» Brief
Copy the data exactly from the line that contains "Q: Estimate VASP's values." through the line that contains "A: gap on the", keeping both end lines and leaving out everything else.

» Extracted information
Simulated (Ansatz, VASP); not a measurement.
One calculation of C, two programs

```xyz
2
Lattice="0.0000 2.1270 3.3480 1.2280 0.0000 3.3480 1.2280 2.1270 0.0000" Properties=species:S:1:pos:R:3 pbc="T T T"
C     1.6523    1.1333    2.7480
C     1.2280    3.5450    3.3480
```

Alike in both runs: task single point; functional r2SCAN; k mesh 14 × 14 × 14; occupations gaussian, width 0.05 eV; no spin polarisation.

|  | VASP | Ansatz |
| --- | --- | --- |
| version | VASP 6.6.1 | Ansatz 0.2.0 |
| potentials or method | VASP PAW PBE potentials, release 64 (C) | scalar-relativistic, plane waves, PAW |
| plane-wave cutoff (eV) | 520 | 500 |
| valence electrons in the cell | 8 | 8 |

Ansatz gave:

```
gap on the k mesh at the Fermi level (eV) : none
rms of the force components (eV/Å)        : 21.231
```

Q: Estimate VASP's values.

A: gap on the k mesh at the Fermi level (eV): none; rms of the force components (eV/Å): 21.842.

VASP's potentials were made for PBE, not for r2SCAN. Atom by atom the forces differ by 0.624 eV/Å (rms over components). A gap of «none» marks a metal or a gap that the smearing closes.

» Solution
Q: Estimate VASP's values.

A: gap on the k mesh at the Fermi level (eV): none; rms of the force components (eV/Å): 21.842.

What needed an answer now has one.